[[ Data to examine, beginning ]]

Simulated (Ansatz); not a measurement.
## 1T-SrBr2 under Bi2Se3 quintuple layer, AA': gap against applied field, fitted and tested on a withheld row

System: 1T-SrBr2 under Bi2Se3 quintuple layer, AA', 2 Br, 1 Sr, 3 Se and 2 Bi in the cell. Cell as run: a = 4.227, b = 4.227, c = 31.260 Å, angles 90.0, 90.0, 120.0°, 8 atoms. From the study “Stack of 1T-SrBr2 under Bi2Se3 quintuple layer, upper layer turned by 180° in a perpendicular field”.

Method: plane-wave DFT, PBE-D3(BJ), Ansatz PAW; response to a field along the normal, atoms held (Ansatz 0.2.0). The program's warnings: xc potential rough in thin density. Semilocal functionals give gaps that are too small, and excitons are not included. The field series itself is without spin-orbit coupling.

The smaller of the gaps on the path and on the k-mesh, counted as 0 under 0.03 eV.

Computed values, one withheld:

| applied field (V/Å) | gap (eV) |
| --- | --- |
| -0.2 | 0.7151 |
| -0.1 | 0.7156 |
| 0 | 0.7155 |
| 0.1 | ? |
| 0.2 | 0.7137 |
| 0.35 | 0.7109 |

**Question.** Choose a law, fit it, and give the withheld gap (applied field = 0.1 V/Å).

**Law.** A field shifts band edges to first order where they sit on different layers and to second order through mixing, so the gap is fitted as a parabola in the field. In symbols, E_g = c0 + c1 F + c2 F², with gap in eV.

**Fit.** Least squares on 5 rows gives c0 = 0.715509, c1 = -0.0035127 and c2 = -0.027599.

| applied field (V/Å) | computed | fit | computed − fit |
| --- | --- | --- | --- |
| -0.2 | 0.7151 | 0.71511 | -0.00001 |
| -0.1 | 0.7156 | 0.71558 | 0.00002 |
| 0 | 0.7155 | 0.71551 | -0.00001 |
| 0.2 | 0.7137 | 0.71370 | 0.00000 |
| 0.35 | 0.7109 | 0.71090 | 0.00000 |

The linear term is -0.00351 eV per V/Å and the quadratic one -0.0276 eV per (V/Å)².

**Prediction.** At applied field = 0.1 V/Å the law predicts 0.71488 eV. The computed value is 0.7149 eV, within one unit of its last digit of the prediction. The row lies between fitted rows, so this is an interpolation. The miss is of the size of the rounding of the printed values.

[[ Data to examine, end ]]

### Work order
Using the records above, repeat exactly the lines from the first one through the line with "The smaller of".

### Task result
Simulated (Ansatz); not a measurement.
## 1T-SrBr2 under Bi2Se3 quintuple layer, AA': gap against applied field, fitted and tested on a withheld row

System: 1T-SrBr2 under Bi2Se3 quintuple layer, AA', 2 Br, 1 Sr, 3 Se and 2 Bi in the cell. Cell as run: a = 4.227, b = 4.227, c = 31.260 Å, angles 90.0, 90.0, 120.0°, 8 atoms. From the study “Stack of 1T-SrBr2 under Bi2Se3 quintuple layer, upper layer turned by 180° in a perpendicular field”.

Method: plane-wave DFT, PBE-D3(BJ), Ansatz PAW; response to a field along the normal, atoms held (Ansatz 0.2.0). The program's warnings: xc potential rough in thin density. Semilocal functionals give gaps that are too small, and excitons are not included. The field series itself is without spin-orbit coupling.

The smaller of the gaps on the path and on the k-mesh, counted as 0 under 0.03 eV.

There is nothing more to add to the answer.